● ● ● ● ● ● ●

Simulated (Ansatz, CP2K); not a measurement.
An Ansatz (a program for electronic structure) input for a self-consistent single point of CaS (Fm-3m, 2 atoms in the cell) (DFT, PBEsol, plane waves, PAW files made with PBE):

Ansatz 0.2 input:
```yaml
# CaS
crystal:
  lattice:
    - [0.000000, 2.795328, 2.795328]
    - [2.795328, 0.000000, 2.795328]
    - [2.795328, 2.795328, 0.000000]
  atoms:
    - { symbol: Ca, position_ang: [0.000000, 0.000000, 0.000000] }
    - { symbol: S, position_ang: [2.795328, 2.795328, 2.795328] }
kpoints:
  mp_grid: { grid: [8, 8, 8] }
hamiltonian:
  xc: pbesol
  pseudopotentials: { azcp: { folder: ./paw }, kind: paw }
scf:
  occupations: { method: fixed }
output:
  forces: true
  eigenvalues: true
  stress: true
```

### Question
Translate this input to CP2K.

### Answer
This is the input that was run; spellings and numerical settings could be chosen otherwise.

● ● ● ● ● ● ●

--- Activity ---
The material above should be retyped in full, exactly as given.

--- Written answer ---
Simulated (Ansatz, CP2K); not a measurement.
An Ansatz (a program for electronic structure) input for a self-consistent single point of CaS (Fm-3m, 2 atoms in the cell) (DFT, PBEsol, plane waves, PAW files made with PBE):

Ansatz 0.2 input:
```yaml
# CaS
crystal:
  lattice:
    - [0.000000, 2.795328, 2.795328]
    - [2.795328, 0.000000, 2.795328]
    - [2.795328, 2.795328, 0.000000]
  atoms:
    - { symbol: Ca, position_ang: [0.000000, 0.000000, 0.000000] }
    - { symbol: S, position_ang: [2.795328, 2.795328, 2.795328] }
kpoints:
  mp_grid: { grid: [8, 8, 8] }
hamiltonian:
  xc: pbesol
  pseudopotentials: { azcp: { folder: ./paw }, kind: paw }
scf:
  occupations: { method: fixed }
output:
  forces: true
  eigenvalues: true
  stress: true
```

### Question
Translate this input to CP2K.

### Answer
This is the input that was run; spellings and numerical settings could be chosen otherwise.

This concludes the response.